- **Exercise**
Write out each line of the entries exactly, starting at the first and finishing with the line that contains "Describe the change and its energy.".

- **Extracted records**
####

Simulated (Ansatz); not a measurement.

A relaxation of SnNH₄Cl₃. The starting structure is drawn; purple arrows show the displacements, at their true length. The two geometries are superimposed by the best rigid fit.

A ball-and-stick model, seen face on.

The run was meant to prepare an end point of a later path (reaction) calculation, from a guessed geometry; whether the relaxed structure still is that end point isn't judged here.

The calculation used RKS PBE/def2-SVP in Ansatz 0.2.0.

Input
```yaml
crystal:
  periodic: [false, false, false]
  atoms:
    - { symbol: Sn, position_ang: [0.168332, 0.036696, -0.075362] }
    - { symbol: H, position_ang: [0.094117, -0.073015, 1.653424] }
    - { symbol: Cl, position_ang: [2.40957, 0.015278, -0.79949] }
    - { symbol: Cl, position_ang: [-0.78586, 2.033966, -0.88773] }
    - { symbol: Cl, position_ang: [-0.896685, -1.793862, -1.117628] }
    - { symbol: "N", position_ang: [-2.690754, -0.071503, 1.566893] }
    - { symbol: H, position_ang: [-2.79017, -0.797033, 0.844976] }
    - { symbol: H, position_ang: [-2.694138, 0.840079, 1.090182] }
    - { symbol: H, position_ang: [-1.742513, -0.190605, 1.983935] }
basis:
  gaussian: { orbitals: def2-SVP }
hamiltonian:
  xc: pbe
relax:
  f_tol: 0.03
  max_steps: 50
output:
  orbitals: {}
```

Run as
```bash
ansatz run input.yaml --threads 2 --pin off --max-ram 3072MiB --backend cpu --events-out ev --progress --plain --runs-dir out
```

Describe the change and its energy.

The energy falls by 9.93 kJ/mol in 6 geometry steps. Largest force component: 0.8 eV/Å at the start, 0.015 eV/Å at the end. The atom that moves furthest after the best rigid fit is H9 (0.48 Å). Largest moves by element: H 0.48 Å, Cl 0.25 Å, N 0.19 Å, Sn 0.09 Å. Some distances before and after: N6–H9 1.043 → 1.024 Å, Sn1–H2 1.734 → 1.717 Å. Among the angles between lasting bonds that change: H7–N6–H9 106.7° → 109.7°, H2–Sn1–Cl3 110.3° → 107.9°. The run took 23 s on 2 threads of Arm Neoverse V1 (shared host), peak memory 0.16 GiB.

####

- **Written solution**
Simulated (Ansatz); not a measurement.

A relaxation of SnNH₄Cl₃. The starting structure is drawn; purple arrows show the displacements, at their true length. The two geometries are superimposed by the best rigid fit.

A ball-and-stick model, seen face on.

The run was meant to prepare an end point of a later path (reaction) calculation, from a guessed geometry; whether the relaxed structure still is that end point isn't judged here.

The calculation used RKS PBE/def2-SVP in Ansatz 0.2.0.

Input
```yaml
crystal:
  periodic: [false, false, false]
  atoms:
    - { symbol: Sn, position_ang: [0.168332, 0.036696, -0.075362] }
    - { symbol: H, position_ang: [0.094117, -0.073015, 1.653424] }
    - { symbol: Cl, position_ang: [2.40957, 0.015278, -0.79949] }
    - { symbol: Cl, position_ang: [-0.78586, 2.033966, -0.88773] }
    - { symbol: Cl, position_ang: [-0.896685, -1.793862, -1.117628] }
    - { symbol: "N", position_ang: [-2.690754, -0.071503, 1.566893] }
    - { symbol: H, position_ang: [-2.79017, -0.797033, 0.844976] }
    - { symbol: H, position_ang: [-2.694138, 0.840079, 1.090182] }
    - { symbol: H, position_ang: [-1.742513, -0.190605, 1.983935] }
basis:
  gaussian: { orbitals: def2-SVP }
hamiltonian:
  xc: pbe
relax:
  f_tol: 0.03
  max_steps: 50
output:
  orbitals: {}
```

Run as
```bash
ansatz run input.yaml --threads 2 --pin off --max-ram 3072MiB --backend cpu --events-out ev --progress --plain --runs-dir out
```

Describe the change and its energy.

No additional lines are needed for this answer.